Once the line with "The screening grows" is found in the data, output it and each following line exactly, up to and including the line with "[Runs of the", and nothing before or after.

-------- Exercise data

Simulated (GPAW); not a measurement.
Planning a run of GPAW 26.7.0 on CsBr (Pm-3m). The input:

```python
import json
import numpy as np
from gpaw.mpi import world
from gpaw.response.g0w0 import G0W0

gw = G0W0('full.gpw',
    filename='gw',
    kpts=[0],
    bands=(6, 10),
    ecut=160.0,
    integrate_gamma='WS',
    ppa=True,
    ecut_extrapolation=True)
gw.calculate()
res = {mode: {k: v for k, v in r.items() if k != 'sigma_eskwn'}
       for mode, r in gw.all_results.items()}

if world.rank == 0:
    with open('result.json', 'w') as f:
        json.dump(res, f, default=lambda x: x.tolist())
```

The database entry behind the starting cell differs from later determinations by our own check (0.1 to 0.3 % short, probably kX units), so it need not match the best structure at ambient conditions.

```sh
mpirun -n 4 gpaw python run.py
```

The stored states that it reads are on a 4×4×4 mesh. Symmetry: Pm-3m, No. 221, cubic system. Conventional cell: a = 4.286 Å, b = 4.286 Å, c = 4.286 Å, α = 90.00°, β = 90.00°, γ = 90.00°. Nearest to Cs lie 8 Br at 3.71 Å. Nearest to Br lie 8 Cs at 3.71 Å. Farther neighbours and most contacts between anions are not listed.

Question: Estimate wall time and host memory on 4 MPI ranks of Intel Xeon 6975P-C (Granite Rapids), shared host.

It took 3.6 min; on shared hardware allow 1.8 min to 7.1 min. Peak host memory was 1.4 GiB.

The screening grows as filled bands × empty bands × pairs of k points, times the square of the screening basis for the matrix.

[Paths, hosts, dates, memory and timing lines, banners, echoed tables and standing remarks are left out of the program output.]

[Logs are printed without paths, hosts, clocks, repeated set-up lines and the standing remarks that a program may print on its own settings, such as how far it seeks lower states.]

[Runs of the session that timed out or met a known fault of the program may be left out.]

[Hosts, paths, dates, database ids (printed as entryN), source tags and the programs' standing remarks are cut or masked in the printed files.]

----------------

Your solution:
The screening grows as filled bands × empty bands × pairs of k points, times the square of the screening basis for the matrix.

[Paths, hosts, dates, memory and timing lines, banners, echoed tables and standing remarks are left out of the program output.]

[Logs are printed without paths, hosts, clocks, repeated set-up lines and the standing remarks that a program may print on its own settings, such as how far it seeks lower states.]

[Runs of the session that timed out or met a known fault of the program may be left out.]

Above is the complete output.